==== Entries supplied ====

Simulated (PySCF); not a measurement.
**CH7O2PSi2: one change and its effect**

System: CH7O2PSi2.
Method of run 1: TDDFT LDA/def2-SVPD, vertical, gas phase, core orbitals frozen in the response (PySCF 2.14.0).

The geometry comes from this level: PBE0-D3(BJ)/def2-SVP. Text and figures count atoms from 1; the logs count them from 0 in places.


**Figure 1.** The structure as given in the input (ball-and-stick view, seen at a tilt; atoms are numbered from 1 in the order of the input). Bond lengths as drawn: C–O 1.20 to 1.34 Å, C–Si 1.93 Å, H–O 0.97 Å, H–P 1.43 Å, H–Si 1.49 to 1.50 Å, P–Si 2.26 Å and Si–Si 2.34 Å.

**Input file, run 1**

====

◆ Work item
Only the lines from the start of the listing through the line with "Si–Si 2.34 Å." should be repeated, each exactly as it stands.

◆ Task answer
Simulated (PySCF); not a measurement.
**CH7O2PSi2: one change and its effect**

System: CH7O2PSi2.
Method of run 1: TDDFT LDA/def2-SVPD, vertical, gas phase, core orbitals frozen in the response (PySCF 2.14.0).

The geometry comes from this level: PBE0-D3(BJ)/def2-SVP. Text and figures count atoms from 1; the logs count them from 0 in places.


**Figure 1.** The structure as given in the input (ball-and-stick view, seen at a tilt; atoms are numbered from 1 in the order of the input). Bond lengths as drawn: C–O 1.20 to 1.34 Å, C–Si 1.93 Å, H–O 0.97 Å, H–P 1.43 Å, H–Si 1.49 to 1.50 Å, P–Si 2.26 Å and Si–Si 2.34 Å.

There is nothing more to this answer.